Start at the first line of the material. Repeat each line exactly through the one containing "The calculation used", then stop.

★ ★ ★ ★ ★

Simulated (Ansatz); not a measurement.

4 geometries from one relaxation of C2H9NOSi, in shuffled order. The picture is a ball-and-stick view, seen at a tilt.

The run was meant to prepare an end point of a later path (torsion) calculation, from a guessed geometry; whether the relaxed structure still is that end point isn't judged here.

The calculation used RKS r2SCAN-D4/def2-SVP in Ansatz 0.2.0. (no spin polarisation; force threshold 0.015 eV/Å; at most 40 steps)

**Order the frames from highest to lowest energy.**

★ ★ ★ ★ ★

- **REPLY**
Simulated (Ansatz); not a measurement.

4 geometries from one relaxation of C2H9NOSi, in shuffled order. The picture is a ball-and-stick view, seen at a tilt.

The run was meant to prepare an end point of a later path (torsion) calculation, from a guessed geometry; whether the relaxed structure still is that end point isn't judged here.

The calculation used RKS r2SCAN-D4/def2-SVP in Ansatz 0.2.0. (no spin polarisation; force threshold 0.015 eV/Å; at most 40 steps)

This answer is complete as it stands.